**Extracted material:**
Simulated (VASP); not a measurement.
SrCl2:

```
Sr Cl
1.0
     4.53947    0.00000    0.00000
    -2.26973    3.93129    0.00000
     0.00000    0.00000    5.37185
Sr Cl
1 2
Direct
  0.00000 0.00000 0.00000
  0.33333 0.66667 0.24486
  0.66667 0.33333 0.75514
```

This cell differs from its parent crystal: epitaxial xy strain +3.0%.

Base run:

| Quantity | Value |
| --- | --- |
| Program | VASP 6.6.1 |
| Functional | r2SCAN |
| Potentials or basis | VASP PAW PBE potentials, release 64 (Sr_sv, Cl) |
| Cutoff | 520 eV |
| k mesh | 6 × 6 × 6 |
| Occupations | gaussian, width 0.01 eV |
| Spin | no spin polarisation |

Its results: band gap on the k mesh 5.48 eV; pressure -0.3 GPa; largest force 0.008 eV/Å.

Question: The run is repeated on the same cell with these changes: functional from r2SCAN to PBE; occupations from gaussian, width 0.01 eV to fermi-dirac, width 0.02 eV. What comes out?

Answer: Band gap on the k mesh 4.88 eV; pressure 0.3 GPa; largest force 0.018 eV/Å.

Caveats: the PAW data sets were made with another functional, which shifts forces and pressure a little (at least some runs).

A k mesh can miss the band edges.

**Action item:** Copy the lines above exactly, beginning at the line that has "VASP 6.6.1 |" and stopping after the line that has "Caveats: the PAW", and omit the rest.

**Exercise response:**
| Program | VASP 6.6.1 |
| Functional | r2SCAN |
| Potentials or basis | VASP PAW PBE potentials, release 64 (Sr_sv, Cl) |
| Cutoff | 520 eV |
| k mesh | 6 × 6 × 6 |
| Occupations | gaussian, width 0.01 eV |
| Spin | no spin polarisation |

Its results: band gap on the k mesh 5.48 eV; pressure -0.3 GPa; largest force 0.008 eV/Å.

Question: The run is repeated on the same cell with these changes: functional from r2SCAN to PBE; occupations from gaussian, width 0.01 eV to fermi-dirac, width 0.02 eV. What comes out?

Answer: Band gap on the k mesh 4.88 eV; pressure 0.3 GPa; largest force 0.018 eV/Å.

Caveats: the PAW data sets were made with another functional, which shifts forces and pressure a little (at least some runs).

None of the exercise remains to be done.